## Assignment
Keeping every character in place, output all the data.

##### Extracted data #####

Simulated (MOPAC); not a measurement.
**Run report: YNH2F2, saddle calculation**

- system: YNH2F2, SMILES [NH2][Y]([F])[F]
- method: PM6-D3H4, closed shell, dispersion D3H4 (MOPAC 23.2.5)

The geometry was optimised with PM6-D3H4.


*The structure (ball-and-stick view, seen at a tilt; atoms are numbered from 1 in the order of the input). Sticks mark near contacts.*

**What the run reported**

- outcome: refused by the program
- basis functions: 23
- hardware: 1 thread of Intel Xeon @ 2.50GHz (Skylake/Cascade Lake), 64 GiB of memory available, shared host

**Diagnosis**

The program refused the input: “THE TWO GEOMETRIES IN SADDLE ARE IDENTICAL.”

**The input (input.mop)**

#####

## Exercise result
Simulated (MOPAC); not a measurement.
**Run report: YNH2F2, saddle calculation**

- system: YNH2F2, SMILES [NH2][Y]([F])[F]
- method: PM6-D3H4, closed shell, dispersion D3H4 (MOPAC 23.2.5)

The geometry was optimised with PM6-D3H4.


*The structure (ball-and-stick view, seen at a tilt; atoms are numbered from 1 in the order of the input). Sticks mark near contacts.*

**What the run reported**

- outcome: refused by the program
- basis functions: 23
- hardware: 1 thread of Intel Xeon @ 2.50GHz (Skylake/Cascade Lake), 64 GiB of memory available, shared host

**Diagnosis**

The program refused the input: “THE TWO GEOMETRIES IN SADDLE ARE IDENTICAL.”

**The input (input.mop)**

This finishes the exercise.